Nothing past the line containing "At the start: pressure" belongs in the output. Copy exactly every line of the data below from the first up to and including it.

::::::::::

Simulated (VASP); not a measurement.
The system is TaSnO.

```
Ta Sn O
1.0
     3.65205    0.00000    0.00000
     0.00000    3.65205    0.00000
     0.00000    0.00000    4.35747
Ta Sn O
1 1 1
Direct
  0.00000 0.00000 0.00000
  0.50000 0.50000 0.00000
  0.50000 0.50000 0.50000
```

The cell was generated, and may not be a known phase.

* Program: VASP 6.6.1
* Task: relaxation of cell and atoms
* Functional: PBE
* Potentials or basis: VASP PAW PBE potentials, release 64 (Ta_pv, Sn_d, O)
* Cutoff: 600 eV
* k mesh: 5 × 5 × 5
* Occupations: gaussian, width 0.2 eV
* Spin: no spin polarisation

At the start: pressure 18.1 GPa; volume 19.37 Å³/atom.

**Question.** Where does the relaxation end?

::::::::::

■ **YOUR SOLUTION**
Simulated (VASP); not a measurement.
The system is TaSnO.

```
Ta Sn O
1.0
     3.65205    0.00000    0.00000
     0.00000    3.65205    0.00000
     0.00000    0.00000    4.35747
Ta Sn O
1 1 1
Direct
  0.00000 0.00000 0.00000
  0.50000 0.50000 0.00000
  0.50000 0.50000 0.50000
```

The cell was generated, and may not be a known phase.

* Program: VASP 6.6.1
* Task: relaxation of cell and atoms
* Functional: PBE
* Potentials or basis: VASP PAW PBE potentials, release 64 (Ta_pv, Sn_d, O)
* Cutoff: 600 eV
* k mesh: 5 × 5 × 5
* Occupations: gaussian, width 0.2 eV
* Spin: no spin polarisation

At the start: pressure 18.1 GPa; volume 19.37 Å³/atom.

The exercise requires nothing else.